__Entries shown__:
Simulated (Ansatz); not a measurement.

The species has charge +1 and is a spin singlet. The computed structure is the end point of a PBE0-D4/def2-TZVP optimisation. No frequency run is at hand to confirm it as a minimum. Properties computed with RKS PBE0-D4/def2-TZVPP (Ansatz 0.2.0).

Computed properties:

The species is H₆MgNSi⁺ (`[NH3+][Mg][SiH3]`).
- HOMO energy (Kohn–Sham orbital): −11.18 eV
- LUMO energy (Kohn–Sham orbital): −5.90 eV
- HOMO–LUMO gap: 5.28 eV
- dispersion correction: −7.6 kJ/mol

__Task item__:
The lines needed are the ones from the first line of the entries through the line that contains "- HOMO–LUMO gap: 5.28 eV", given again without any change.

__Exercise result__:
Simulated (Ansatz); not a measurement.

The species has charge +1 and is a spin singlet. The computed structure is the end point of a PBE0-D4/def2-TZVP optimisation. No frequency run is at hand to confirm it as a minimum. Properties computed with RKS PBE0-D4/def2-TZVPP (Ansatz 0.2.0).

Computed properties:

The species is H₆MgNSi⁺ (`[NH3+][Mg][SiH3]`).
- HOMO energy (Kohn–Sham orbital): −11.18 eV
- LUMO energy (Kohn–Sham orbital): −5.90 eV
- HOMO–LUMO gap: 5.28 eV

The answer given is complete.